(Given information)
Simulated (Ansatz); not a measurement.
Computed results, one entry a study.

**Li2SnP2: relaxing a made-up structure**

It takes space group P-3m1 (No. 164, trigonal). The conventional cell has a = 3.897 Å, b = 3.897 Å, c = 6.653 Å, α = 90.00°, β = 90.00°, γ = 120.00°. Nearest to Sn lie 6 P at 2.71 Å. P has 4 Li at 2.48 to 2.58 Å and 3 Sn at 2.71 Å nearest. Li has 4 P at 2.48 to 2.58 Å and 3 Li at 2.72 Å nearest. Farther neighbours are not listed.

(Brief) Set down the records again, exactly.

(Response area)
Simulated (Ansatz); not a measurement.
Computed results, one entry a study.

**Li2SnP2: relaxing a made-up structure**

It takes space group P-3m1 (No. 164, trigonal). The conventional cell has a = 3.897 Å, b = 3.897 Å, c = 6.653 Å, α = 90.00°, β = 90.00°, γ = 120.00°. Nearest to Sn lie 6 P at 2.71 Å. P has 4 Li at 2.48 to 2.58 Å and 3 Sn at 2.71 Å nearest. Li has 4 P at 2.48 to 2.58 Å and 3 Li at 2.72 Å nearest. Farther neighbours are not listed.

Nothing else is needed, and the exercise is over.